→ ASSIGNED TASK
Exactly as given, output all the records that follow.

─── RECORDS PROVIDED ───

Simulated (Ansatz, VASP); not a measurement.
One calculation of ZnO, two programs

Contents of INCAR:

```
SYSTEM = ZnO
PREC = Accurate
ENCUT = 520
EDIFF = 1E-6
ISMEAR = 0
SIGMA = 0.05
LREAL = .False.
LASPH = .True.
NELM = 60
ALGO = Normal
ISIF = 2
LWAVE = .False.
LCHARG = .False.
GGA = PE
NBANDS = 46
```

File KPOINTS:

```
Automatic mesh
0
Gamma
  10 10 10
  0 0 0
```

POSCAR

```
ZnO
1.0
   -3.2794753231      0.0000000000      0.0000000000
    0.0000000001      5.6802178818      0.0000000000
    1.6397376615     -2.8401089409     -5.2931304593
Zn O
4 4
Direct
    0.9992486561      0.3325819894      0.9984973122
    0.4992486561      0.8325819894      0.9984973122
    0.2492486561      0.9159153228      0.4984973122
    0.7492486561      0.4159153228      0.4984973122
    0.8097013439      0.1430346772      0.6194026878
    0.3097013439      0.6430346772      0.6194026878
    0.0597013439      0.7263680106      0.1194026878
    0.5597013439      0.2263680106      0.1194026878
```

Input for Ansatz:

───

→ ANSWER BOX
Simulated (Ansatz, VASP); not a measurement.
One calculation of ZnO, two programs

Contents of INCAR:

```
SYSTEM = ZnO
PREC = Accurate
ENCUT = 520
EDIFF = 1E-6
ISMEAR = 0
SIGMA = 0.05
LREAL = .False.
LASPH = .True.
NELM = 60
ALGO = Normal
ISIF = 2
LWAVE = .False.
LCHARG = .False.
GGA = PE
NBANDS = 46
```

File KPOINTS:

```
Automatic mesh
0
Gamma
  10 10 10
  0 0 0
```

POSCAR

```
ZnO
1.0
   -3.2794753231      0.0000000000      0.0000000000
    0.0000000001      5.6802178818      0.0000000000
    1.6397376615     -2.8401089409     -5.2931304593
Zn O
4 4
Direct
    0.9992486561      0.3325819894      0.9984973122
    0.4992486561      0.8325819894      0.9984973122
    0.2492486561      0.9159153228      0.4984973122
    0.7492486561      0.4159153228      0.4984973122
    0.8097013439      0.1430346772      0.6194026878
    0.3097013439      0.6430346772      0.6194026878
    0.0597013439      0.7263680106      0.1194026878
    0.5597013439      0.2263680106      0.1194026878
```

Input for Ansatz:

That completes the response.